**** PROVIDED INFORMATION ****
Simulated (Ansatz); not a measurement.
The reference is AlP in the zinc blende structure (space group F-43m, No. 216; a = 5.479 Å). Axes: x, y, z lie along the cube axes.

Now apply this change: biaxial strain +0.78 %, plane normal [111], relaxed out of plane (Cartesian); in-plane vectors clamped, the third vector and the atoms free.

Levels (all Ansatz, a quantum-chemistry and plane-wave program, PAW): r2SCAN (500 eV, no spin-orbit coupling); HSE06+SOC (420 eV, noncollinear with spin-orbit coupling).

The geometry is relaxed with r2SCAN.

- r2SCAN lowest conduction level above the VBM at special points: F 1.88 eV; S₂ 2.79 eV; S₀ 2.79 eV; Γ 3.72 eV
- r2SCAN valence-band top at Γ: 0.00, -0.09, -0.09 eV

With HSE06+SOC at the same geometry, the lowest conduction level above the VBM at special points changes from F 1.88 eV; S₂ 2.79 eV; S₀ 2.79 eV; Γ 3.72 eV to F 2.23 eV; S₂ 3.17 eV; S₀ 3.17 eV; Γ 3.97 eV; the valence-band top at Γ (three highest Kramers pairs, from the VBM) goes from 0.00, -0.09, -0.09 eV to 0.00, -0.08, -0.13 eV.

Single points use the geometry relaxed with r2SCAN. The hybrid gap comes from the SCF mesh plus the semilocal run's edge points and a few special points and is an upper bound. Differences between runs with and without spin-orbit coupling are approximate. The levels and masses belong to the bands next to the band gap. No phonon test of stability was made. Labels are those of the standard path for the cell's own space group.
****

◆ **ACTION ITEM**: Type the records out again. Match them exactly.

◆ **EXERCISE RESPONSE**:
Simulated (Ansatz); not a measurement.
The reference is AlP in the zinc blende structure (space group F-43m, No. 216; a = 5.479 Å). Axes: x, y, z lie along the cube axes.

Now apply this change: biaxial strain +0.78 %, plane normal [111], relaxed out of plane (Cartesian); in-plane vectors clamped, the third vector and the atoms free.

Levels (all Ansatz, a quantum-chemistry and plane-wave program, PAW): r2SCAN (500 eV, no spin-orbit coupling); HSE06+SOC (420 eV, noncollinear with spin-orbit coupling).

The geometry is relaxed with r2SCAN.

- r2SCAN lowest conduction level above the VBM at special points: F 1.88 eV; S₂ 2.79 eV; S₀ 2.79 eV; Γ 3.72 eV
- r2SCAN valence-band top at Γ: 0.00, -0.09, -0.09 eV

With HSE06+SOC at the same geometry, the lowest conduction level above the VBM at special points changes from F 1.88 eV; S₂ 2.79 eV; S₀ 2.79 eV; Γ 3.72 eV to F 2.23 eV; S₂ 3.17 eV; S₀ 3.17 eV; Γ 3.97 eV; the valence-band top at Γ (three highest Kramers pairs, from the VBM) goes from 0.00, -0.09, -0.09 eV to 0.00, -0.08, -0.13 eV.

Single points use the geometry relaxed with r2SCAN. The hybrid gap comes from the SCF mesh plus the semilocal run's edge points and a few special points and is an upper bound. Differences between runs with and without spin-orbit coupling are approximate. The levels and masses belong to the bands next to the band gap. No phonon test of stability was made. Labels are those of the standard path for the cell's own space group.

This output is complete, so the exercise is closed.